▶ **Task item**
Return exactly the lines below, starting with the one that has "of this entry)" and going on through the one that has "[Runs of the".

::::::::

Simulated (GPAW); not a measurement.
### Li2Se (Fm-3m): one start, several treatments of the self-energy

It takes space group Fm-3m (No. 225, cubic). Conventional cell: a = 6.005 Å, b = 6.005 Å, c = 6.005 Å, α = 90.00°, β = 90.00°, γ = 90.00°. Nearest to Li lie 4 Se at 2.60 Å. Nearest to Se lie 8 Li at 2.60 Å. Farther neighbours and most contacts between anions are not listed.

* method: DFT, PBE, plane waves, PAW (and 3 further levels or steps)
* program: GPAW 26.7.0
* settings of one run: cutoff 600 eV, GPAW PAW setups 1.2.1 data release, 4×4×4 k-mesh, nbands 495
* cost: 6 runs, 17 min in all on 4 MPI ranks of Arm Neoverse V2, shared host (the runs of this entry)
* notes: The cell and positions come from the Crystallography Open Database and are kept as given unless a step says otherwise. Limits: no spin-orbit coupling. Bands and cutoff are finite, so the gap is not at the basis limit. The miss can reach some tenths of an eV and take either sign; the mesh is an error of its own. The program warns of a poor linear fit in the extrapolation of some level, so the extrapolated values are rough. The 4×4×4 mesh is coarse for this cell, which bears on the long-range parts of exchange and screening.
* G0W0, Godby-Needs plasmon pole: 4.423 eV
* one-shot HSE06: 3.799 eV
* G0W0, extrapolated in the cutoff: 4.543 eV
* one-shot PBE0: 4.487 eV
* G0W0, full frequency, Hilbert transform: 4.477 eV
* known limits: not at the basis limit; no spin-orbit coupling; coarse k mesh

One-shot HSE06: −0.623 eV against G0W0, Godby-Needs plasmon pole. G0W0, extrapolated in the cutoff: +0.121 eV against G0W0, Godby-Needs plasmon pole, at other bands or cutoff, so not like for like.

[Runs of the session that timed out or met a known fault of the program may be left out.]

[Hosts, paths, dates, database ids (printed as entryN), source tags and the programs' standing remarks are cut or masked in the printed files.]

::::::::

▶ **Task result**
* cost: 6 runs, 17 min in all on 4 MPI ranks of Arm Neoverse V2, shared host (the runs of this entry)
* notes: The cell and positions come from the Crystallography Open Database and are kept as given unless a step says otherwise. Limits: no spin-orbit coupling. Bands and cutoff are finite, so the gap is not at the basis limit. The miss can reach some tenths of an eV and take either sign; the mesh is an error of its own. The program warns of a poor linear fit in the extrapolation of some level, so the extrapolated values are rough. The 4×4×4 mesh is coarse for this cell, which bears on the long-range parts of exchange and screening.
* G0W0, Godby-Needs plasmon pole: 4.423 eV
* one-shot HSE06: 3.799 eV
* G0W0, extrapolated in the cutoff: 4.543 eV
* one-shot PBE0: 4.487 eV
* G0W0, full frequency, Hilbert transform: 4.477 eV
* known limits: not at the basis limit; no spin-orbit coupling; coarse k mesh

One-shot HSE06: −0.623 eV against G0W0, Godby-Needs plasmon pole. G0W0, extrapolated in the cutoff: +0.121 eV against G0W0, Godby-Needs plasmon pole, at other bands or cutoff, so not like for like.

[Runs of the session that timed out or met a known fault of the program may be left out.]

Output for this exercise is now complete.